Data to examine
────────
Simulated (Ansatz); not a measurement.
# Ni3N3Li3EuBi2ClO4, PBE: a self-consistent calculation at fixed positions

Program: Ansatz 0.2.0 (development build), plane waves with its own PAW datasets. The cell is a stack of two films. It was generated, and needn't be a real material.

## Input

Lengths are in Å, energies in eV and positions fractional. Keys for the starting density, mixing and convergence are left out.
────────

Activity
Verbatim and in full, return the listing above.

Exercise result
Simulated (Ansatz); not a measurement.
# Ni3N3Li3EuBi2ClO4, PBE: a self-consistent calculation at fixed positions

Program: Ansatz 0.2.0 (development build), plane waves with its own PAW datasets. The cell is a stack of two films. It was generated, and needn't be a real material.

## Input

Lengths are in Å, energies in eV and positions fractional. Keys for the starting density, mixing and convergence are left out.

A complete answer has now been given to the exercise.